Print the listing exactly, but only as far as the line containing "levels of theory**". The first line and that line are both included.

Data under study
━━━━━━━━━━

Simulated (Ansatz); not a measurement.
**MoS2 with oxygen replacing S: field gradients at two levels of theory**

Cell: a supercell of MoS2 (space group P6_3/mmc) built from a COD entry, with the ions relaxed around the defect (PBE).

━━━━━━━━━━

Your solution
Simulated (Ansatz); not a measurement.
**MoS2 with oxygen replacing S: field gradients at two levels of theory**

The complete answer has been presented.